:: EXTRACTED RECORDS

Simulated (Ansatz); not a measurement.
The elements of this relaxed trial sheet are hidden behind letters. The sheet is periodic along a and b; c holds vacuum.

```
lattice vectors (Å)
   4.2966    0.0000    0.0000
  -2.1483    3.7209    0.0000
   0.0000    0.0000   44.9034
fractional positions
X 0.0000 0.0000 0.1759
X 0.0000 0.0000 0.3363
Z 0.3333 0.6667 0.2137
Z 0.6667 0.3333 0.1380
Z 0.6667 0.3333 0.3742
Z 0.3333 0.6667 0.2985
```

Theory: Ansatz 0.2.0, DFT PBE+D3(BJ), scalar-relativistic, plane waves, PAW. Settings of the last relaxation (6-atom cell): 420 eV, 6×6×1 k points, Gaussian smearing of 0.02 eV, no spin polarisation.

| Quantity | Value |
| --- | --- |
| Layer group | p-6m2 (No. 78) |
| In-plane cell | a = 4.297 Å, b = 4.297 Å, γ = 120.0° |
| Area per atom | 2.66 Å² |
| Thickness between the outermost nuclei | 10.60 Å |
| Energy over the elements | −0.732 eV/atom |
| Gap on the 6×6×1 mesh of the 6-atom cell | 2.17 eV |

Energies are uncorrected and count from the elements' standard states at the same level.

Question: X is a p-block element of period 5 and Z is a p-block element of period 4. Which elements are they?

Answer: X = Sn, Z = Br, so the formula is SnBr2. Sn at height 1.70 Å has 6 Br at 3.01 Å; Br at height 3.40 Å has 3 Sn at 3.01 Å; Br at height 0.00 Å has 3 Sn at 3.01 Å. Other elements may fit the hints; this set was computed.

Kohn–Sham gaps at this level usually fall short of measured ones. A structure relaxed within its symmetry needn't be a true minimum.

::::

• _WORK TASK_:
From the first line of the records above down to the line containing "Answer: X = Sn, Z", repeat each line exactly as written. Include both of those lines and add nothing.

• _ANSWER SPACE_:
Simulated (Ansatz); not a measurement.
The elements of this relaxed trial sheet are hidden behind letters. The sheet is periodic along a and b; c holds vacuum.

```
lattice vectors (Å)
   4.2966    0.0000    0.0000
  -2.1483    3.7209    0.0000
   0.0000    0.0000   44.9034
fractional positions
X 0.0000 0.0000 0.1759
X 0.0000 0.0000 0.3363
Z 0.3333 0.6667 0.2137
Z 0.6667 0.3333 0.1380
Z 0.6667 0.3333 0.3742
Z 0.3333 0.6667 0.2985
```

Theory: Ansatz 0.2.0, DFT PBE+D3(BJ), scalar-relativistic, plane waves, PAW. Settings of the last relaxation (6-atom cell): 420 eV, 6×6×1 k points, Gaussian smearing of 0.02 eV, no spin polarisation.

| Quantity | Value |
| --- | --- |
| Layer group | p-6m2 (No. 78) |
| In-plane cell | a = 4.297 Å, b = 4.297 Å, γ = 120.0° |
| Area per atom | 2.66 Å² |
| Thickness between the outermost nuclei | 10.60 Å |
| Energy over the elements | −0.732 eV/atom |
| Gap on the 6×6×1 mesh of the 6-atom cell | 2.17 eV |

Energies are uncorrected and count from the elements' standard states at the same level.

Question: X is a p-block element of period 5 and Z is a p-block element of period 4. Which elements are they?

Answer: X = Sn, Z = Br, so the formula is SnBr2. Sn at height 1.70 Å has 6 Br at 3.01 Å; Br at height 3.40 Å has 3 Sn at 3.01 Å; Br at height 0.00 Å has 3 Sn at 3.01 Å. Other elements may fit the hints; this set was computed.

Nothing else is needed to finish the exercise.